-*-*-
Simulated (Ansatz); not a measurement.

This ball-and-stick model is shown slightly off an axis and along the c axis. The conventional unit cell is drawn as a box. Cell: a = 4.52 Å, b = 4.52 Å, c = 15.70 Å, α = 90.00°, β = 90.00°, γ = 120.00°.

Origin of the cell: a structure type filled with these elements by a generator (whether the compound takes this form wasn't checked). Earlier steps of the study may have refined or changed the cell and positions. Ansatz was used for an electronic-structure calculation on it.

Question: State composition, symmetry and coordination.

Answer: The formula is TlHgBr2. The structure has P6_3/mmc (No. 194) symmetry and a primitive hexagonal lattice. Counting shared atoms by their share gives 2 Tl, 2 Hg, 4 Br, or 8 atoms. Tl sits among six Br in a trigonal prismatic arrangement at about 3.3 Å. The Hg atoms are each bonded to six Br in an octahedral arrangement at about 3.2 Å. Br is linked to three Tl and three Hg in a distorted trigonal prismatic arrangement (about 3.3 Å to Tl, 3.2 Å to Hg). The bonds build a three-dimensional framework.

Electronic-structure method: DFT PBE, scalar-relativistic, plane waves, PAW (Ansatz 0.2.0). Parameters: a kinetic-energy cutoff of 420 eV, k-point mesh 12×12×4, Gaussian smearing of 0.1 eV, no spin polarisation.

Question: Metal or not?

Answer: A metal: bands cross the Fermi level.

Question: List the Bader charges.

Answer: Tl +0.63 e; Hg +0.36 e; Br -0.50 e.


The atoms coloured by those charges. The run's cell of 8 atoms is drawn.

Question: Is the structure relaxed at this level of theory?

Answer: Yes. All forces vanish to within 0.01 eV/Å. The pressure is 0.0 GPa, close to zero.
-*-*-

# WORK ITEM
Retype every line up to and including the one that contains "Answer: The formula", beginning at the first line of the records, with no edits.

# ANSWER SPACE
Simulated (Ansatz); not a measurement.

This ball-and-stick model is shown slightly off an axis and along the c axis. The conventional unit cell is drawn as a box. Cell: a = 4.52 Å, b = 4.52 Å, c = 15.70 Å, α = 90.00°, β = 90.00°, γ = 120.00°.

Origin of the cell: a structure type filled with these elements by a generator (whether the compound takes this form wasn't checked). Earlier steps of the study may have refined or changed the cell and positions. Ansatz was used for an electronic-structure calculation on it.

Question: State composition, symmetry and coordination.

Answer: The formula is TlHgBr2. The structure has P6_3/mmc (No. 194) symmetry and a primitive hexagonal lattice. Counting shared atoms by their share gives 2 Tl, 2 Hg, 4 Br, or 8 atoms. Tl sits among six Br in a trigonal prismatic arrangement at about 3.3 Å. The Hg atoms are each bonded to six Br in an octahedral arrangement at about 3.2 Å. Br is linked to three Tl and three Hg in a distorted trigonal prismatic arrangement (about 3.3 Å to Tl, 3.2 Å to Hg). The bonds build a three-dimensional framework.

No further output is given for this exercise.